══ Data under study
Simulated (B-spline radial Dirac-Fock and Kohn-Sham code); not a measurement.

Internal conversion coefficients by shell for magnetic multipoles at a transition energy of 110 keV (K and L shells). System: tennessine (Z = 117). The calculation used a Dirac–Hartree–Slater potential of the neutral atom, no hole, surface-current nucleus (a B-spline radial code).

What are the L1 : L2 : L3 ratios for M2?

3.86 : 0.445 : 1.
════

Only the lines from the beginning of the material to the line containing "Internal conversion coefficients" should be echoed, verbatim and in full.

■ **Exercise output**:
Simulated (B-spline radial Dirac-Fock and Kohn-Sham code); not a measurement.

Internal conversion coefficients by shell for magnetic multipoles at a transition energy of 110 keV (K and L shells). System: tennessine (Z = 117). The calculation used a Dirac–Hartree–Slater potential of the neutral atom, no hole, surface-current nucleus (a B-spline radial code).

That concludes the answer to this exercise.